───── Listed records ─────

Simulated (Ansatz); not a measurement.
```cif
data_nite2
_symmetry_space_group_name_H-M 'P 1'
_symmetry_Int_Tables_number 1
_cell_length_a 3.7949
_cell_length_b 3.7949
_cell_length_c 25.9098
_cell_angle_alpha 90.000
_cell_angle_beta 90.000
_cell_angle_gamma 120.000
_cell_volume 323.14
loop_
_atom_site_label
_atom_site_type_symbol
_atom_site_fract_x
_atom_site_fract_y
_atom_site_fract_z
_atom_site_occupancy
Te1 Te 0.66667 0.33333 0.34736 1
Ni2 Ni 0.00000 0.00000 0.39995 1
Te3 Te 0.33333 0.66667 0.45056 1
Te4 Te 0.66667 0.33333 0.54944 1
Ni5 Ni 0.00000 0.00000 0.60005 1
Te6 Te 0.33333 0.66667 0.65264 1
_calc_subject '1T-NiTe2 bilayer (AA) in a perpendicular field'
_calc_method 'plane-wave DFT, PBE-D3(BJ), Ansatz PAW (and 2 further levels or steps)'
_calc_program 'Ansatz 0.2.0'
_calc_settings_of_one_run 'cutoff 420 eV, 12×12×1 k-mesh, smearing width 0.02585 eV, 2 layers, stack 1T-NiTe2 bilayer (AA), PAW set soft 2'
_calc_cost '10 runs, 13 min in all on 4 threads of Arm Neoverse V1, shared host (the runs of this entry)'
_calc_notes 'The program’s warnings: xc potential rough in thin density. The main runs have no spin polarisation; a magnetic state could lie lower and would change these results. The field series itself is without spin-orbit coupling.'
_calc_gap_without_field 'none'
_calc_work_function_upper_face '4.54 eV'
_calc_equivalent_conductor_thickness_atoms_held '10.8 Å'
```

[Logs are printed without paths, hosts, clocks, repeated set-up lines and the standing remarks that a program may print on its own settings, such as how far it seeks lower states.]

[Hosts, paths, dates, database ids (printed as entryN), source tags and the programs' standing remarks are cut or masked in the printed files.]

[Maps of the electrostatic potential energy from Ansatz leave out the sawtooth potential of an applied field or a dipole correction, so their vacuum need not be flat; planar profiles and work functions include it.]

─────

=== Action item ===
Only the lines from the start of the material through the line containing "[Hosts, paths, dates, database" belong in the answer, each copied exactly.

=== Response area ===
Simulated (Ansatz); not a measurement.
```cif
data_nite2
_symmetry_space_group_name_H-M 'P 1'
_symmetry_Int_Tables_number 1
_cell_length_a 3.7949
_cell_length_b 3.7949
_cell_length_c 25.9098
_cell_angle_alpha 90.000
_cell_angle_beta 90.000
_cell_angle_gamma 120.000
_cell_volume 323.14
loop_
_atom_site_label
_atom_site_type_symbol
_atom_site_fract_x
_atom_site_fract_y
_atom_site_fract_z
_atom_site_occupancy
Te1 Te 0.66667 0.33333 0.34736 1
Ni2 Ni 0.00000 0.00000 0.39995 1
Te3 Te 0.33333 0.66667 0.45056 1
Te4 Te 0.66667 0.33333 0.54944 1
Ni5 Ni 0.00000 0.00000 0.60005 1
Te6 Te 0.33333 0.66667 0.65264 1
_calc_subject '1T-NiTe2 bilayer (AA) in a perpendicular field'
_calc_method 'plane-wave DFT, PBE-D3(BJ), Ansatz PAW (and 2 further levels or steps)'
_calc_program 'Ansatz 0.2.0'
_calc_settings_of_one_run 'cutoff 420 eV, 12×12×1 k-mesh, smearing width 0.02585 eV, 2 layers, stack 1T-NiTe2 bilayer (AA), PAW set soft 2'
_calc_cost '10 runs, 13 min in all on 4 threads of Arm Neoverse V1, shared host (the runs of this entry)'
_calc_notes 'The program’s warnings: xc potential rough in thin density. The main runs have no spin polarisation; a magnetic state could lie lower and would change these results. The field series itself is without spin-orbit coupling.'
_calc_gap_without_field 'none'
_calc_work_function_upper_face '4.54 eV'
_calc_equivalent_conductor_thickness_atoms_held '10.8 Å'
```

[Logs are printed without paths, hosts, clocks, repeated set-up lines and the standing remarks that a program may print on its own settings, such as how far it seeks lower states.]

[Hosts, paths, dates, database ids (printed as entryN), source tags and the programs' standing remarks are cut or masked in the printed files.]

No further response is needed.